Reproduce exactly, and only, the lines below from the one containing "Atoms are numbered in the order listed." through the one containing "The conventional cell".

[[ Given entries open ]]

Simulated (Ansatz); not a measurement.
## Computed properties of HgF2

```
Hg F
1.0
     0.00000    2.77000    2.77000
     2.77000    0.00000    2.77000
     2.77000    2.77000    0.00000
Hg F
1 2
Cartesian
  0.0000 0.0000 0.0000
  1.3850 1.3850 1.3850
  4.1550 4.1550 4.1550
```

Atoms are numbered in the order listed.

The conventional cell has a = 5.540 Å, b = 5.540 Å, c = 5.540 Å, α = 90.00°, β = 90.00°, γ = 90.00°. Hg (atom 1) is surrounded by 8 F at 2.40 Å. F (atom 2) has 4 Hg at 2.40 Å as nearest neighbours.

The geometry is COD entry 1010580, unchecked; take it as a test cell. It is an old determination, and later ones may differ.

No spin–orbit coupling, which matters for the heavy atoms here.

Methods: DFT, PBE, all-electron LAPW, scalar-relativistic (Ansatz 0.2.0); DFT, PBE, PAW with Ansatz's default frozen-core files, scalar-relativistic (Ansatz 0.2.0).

[[ Given entries closed ]]

# [Expected answer]
Atoms are numbered in the order listed.

The conventional cell has a = 5.540 Å, b = 5.540 Å, c = 5.540 Å, α = 90.00°, β = 90.00°, γ = 90.00°. Hg (atom 1) is surrounded by 8 F at 2.40 Å. F (atom 2) has 4 Hg at 2.40 Å as nearest neighbours.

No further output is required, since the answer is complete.